══ Data shown

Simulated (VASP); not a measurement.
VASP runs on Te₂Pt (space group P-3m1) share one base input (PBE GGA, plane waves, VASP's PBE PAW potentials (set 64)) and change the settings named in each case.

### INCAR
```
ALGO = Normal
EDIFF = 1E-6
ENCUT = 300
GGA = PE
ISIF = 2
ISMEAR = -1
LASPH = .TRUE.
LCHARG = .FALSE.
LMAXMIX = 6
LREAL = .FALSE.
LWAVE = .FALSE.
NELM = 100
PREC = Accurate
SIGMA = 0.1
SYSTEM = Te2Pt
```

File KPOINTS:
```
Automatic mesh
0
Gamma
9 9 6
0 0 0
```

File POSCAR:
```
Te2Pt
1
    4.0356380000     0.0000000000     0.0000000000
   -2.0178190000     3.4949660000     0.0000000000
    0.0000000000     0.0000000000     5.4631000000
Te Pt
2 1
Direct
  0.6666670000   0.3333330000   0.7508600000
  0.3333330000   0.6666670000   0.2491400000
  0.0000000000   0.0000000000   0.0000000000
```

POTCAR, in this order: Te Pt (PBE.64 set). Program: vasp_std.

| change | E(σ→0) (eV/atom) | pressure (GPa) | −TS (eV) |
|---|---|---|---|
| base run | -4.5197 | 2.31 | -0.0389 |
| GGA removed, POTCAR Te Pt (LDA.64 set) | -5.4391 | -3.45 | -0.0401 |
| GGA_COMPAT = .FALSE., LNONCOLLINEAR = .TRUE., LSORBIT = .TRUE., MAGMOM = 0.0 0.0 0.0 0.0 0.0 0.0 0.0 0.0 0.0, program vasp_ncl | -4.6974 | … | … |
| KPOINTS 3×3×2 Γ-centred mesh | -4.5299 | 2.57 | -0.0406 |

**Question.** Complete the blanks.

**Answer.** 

════

### Assigned task
Please print the whole of the material verbatim.

### Answer space
Simulated (VASP); not a measurement.
VASP runs on Te₂Pt (space group P-3m1) share one base input (PBE GGA, plane waves, VASP's PBE PAW potentials (set 64)) and change the settings named in each case.

### INCAR
```
ALGO = Normal
EDIFF = 1E-6
ENCUT = 300
GGA = PE
ISIF = 2
ISMEAR = -1
LASPH = .TRUE.
LCHARG = .FALSE.
LMAXMIX = 6
LREAL = .FALSE.
LWAVE = .FALSE.
NELM = 100
PREC = Accurate
SIGMA = 0.1
SYSTEM = Te2Pt
```

File KPOINTS:
```
Automatic mesh
0
Gamma
9 9 6
0 0 0
```

File POSCAR:
```
Te2Pt
1
    4.0356380000     0.0000000000     0.0000000000
   -2.0178190000     3.4949660000     0.0000000000
    0.0000000000     0.0000000000     5.4631000000
Te Pt
2 1
Direct
  0.6666670000   0.3333330000   0.7508600000
  0.3333330000   0.6666670000   0.2491400000
  0.0000000000   0.0000000000   0.0000000000
```

POTCAR, in this order: Te Pt (PBE.64 set). Program: vasp_std.

| change | E(σ→0) (eV/atom) | pressure (GPa) | −TS (eV) |
|---|---|---|---|
| base run | -4.5197 | 2.31 | -0.0389 |
| GGA removed, POTCAR Te Pt (LDA.64 set) | -5.4391 | -3.45 | -0.0401 |
| GGA_COMPAT = .FALSE., LNONCOLLINEAR = .TRUE., LSORBIT = .TRUE., MAGMOM = 0.0 0.0 0.0 0.0 0.0 0.0 0.0 0.0 0.0, program vasp_ncl | -4.6974 | … | … |
| KPOINTS 3×3×2 Γ-centred mesh | -4.5299 | 2.57 | -0.0406 |

**Question.** Complete the blanks.

**Answer.** 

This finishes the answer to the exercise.